## TASK ITEM
Write the material out again, line by line, exactly as it is.

□ □ □ □

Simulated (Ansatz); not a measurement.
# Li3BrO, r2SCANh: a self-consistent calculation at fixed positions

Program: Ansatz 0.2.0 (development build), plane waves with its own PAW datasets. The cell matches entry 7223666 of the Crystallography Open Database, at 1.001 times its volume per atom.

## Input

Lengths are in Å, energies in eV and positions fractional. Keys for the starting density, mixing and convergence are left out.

□ □ □ □

## WRITTEN RESPONSE
Simulated (Ansatz); not a measurement.
# Li3BrO, r2SCANh: a self-consistent calculation at fixed positions

Program: Ansatz 0.2.0 (development build), plane waves with its own PAW datasets. The cell matches entry 7223666 of the Crystallography Open Database, at 1.001 times its volume per atom.

## Input

Lengths are in Å, energies in eV and positions fractional. Keys for the starting density, mixing and convergence are left out.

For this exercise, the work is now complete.